# [Work request]
An exact reproduction of the data below is the required answer.

# [Extracted information]
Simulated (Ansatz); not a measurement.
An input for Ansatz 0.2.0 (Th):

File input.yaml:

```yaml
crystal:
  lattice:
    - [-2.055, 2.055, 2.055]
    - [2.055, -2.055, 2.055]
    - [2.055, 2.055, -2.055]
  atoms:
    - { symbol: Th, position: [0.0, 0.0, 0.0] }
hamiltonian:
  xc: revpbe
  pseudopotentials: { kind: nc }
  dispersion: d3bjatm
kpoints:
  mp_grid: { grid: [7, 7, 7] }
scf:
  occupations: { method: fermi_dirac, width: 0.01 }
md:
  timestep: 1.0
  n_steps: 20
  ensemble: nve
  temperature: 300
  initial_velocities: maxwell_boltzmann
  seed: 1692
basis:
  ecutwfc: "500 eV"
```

# [Written solution]
Simulated (Ansatz); not a measurement.
An input for Ansatz 0.2.0 (Th):

File input.yaml:

```yaml
crystal:
  lattice:
    - [-2.055, 2.055, 2.055]
    - [2.055, -2.055, 2.055]
    - [2.055, 2.055, -2.055]
  atoms:
    - { symbol: Th, position: [0.0, 0.0, 0.0] }
hamiltonian:
  xc: revpbe
  pseudopotentials: { kind: nc }
  dispersion: d3bjatm
kpoints:
  mp_grid: { grid: [7, 7, 7] }
scf:
  occupations: { method: fermi_dirac, width: 0.01 }
md:
  timestep: 1.0
  n_steps: 20
  ensemble: nve
  temperature: 300
  initial_velocities: maxwell_boltzmann
  seed: 1692
basis:
  ecutwfc: "500 eV"
```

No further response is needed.